## WORK ORDER
In your answer, print each of the records below exactly.

(Beginning of RECORDS PROVIDED)
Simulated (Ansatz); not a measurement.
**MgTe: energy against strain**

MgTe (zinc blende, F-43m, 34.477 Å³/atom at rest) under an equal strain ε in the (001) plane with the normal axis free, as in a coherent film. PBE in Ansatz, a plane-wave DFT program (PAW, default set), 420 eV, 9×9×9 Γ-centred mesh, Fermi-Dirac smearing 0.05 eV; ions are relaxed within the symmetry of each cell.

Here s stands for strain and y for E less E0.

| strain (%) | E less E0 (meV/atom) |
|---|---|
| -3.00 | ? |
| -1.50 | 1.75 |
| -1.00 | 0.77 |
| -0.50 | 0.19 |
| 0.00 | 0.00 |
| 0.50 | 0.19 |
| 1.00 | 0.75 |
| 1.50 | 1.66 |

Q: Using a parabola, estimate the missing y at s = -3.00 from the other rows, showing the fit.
(End of RECORDS PROVIDED)

## ANSWER AREA
Simulated (Ansatz); not a measurement.
**MgTe: energy against strain**

MgTe (zinc blende, F-43m, 34.477 Å³/atom at rest) under an equal strain ε in the (001) plane with the normal axis free, as in a coherent film. PBE in Ansatz, a plane-wave DFT program (PAW, default set), 420 eV, 9×9×9 Γ-centred mesh, Fermi-Dirac smearing 0.05 eV; ions are relaxed within the symmetry of each cell.

Here s stands for strain and y for E less E0.

| strain (%) | E less E0 (meV/atom) |
|---|---|
| -3.00 | ? |
| -1.50 | 1.75 |
| -1.00 | 0.77 |
| -0.50 | 0.19 |
| 0.00 | 0.00 |
| 0.50 | 0.19 |
| 1.00 | 0.75 |
| 1.50 | 1.66 |

Q: Using a parabola, estimate the missing y at s = -3.00 from the other rows, showing the fit.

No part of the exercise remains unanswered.